ASSIGNMENT –
Output the full listing below exactly.

::: DATA LISTING :::

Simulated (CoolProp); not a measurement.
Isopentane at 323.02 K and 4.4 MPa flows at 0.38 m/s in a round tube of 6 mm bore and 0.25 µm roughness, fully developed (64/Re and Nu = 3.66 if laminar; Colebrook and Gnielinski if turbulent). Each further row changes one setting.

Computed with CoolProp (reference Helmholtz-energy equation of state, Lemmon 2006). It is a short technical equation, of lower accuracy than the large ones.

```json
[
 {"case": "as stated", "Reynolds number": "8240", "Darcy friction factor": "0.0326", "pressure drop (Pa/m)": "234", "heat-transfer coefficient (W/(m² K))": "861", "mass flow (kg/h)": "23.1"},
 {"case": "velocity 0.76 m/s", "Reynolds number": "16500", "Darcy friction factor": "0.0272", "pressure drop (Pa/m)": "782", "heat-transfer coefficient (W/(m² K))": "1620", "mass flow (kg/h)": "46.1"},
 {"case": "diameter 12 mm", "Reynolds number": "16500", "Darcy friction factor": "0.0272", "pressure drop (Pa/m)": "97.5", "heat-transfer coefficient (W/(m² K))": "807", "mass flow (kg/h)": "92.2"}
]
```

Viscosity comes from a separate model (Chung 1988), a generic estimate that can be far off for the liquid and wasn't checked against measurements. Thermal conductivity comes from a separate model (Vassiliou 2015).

:::

EXERCISE ANSWER –
Simulated (CoolProp); not a measurement.
Isopentane at 323.02 K and 4.4 MPa flows at 0.38 m/s in a round tube of 6 mm bore and 0.25 µm roughness, fully developed (64/Re and Nu = 3.66 if laminar; Colebrook and Gnielinski if turbulent). Each further row changes one setting.

Computed with CoolProp (reference Helmholtz-energy equation of state, Lemmon 2006). It is a short technical equation, of lower accuracy than the large ones.

```json
[
 {"case": "as stated", "Reynolds number": "8240", "Darcy friction factor": "0.0326", "pressure drop (Pa/m)": "234", "heat-transfer coefficient (W/(m² K))": "861", "mass flow (kg/h)": "23.1"},
 {"case": "velocity 0.76 m/s", "Reynolds number": "16500", "Darcy friction factor": "0.0272", "pressure drop (Pa/m)": "782", "heat-transfer coefficient (W/(m² K))": "1620", "mass flow (kg/h)": "46.1"},
 {"case": "diameter 12 mm", "Reynolds number": "16500", "Darcy friction factor": "0.0272", "pressure drop (Pa/m)": "97.5", "heat-transfer coefficient (W/(m² K))": "807", "mass flow (kg/h)": "92.2"}
]
```

Viscosity comes from a separate model (Chung 1988), a generic estimate that can be far off for the liquid and wasn't checked against measurements. Thermal conductivity comes from a separate model (Vassiliou 2015).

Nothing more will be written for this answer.